Work instruction: One range is to be output from the listing below, exactly as written: the line with "# The band structure of CuI" to the line with "CuI in the hexagonal", both kept.

Data excerpts section start

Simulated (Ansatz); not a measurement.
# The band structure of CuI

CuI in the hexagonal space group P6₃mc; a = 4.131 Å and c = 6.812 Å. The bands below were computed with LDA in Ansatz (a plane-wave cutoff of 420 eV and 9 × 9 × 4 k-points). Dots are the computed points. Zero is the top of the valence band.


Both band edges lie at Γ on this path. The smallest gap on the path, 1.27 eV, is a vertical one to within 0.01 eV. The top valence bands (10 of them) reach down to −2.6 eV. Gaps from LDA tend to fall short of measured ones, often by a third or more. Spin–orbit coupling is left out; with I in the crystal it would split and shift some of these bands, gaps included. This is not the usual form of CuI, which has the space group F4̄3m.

Data excerpts section end

Answer area:
# The band structure of CuI

CuI in the hexagonal space group P6₃mc; a = 4.131 Å and c = 6.812 Å. The bands below were computed with LDA in Ansatz (a plane-wave cutoff of 420 eV and 9 × 9 × 4 k-points). Dots are the computed points. Zero is the top of the valence band.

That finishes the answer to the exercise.